__Requirement__
Reproduce only the stretch of entries below that begins at the first line and ends at the line holding "Program: Ansatz 0.2.0".

#### Extracted data ####

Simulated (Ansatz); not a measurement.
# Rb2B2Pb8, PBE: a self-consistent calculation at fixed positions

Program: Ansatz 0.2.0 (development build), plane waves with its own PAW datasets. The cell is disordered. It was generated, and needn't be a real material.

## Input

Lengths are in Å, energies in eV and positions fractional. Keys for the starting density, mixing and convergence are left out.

####

__Written solution__
Simulated (Ansatz); not a measurement.
# Rb2B2Pb8, PBE: a self-consistent calculation at fixed positions

Program: Ansatz 0.2.0 (development build), plane waves with its own PAW datasets. The cell is disordered. It was generated, and needn't be a real material.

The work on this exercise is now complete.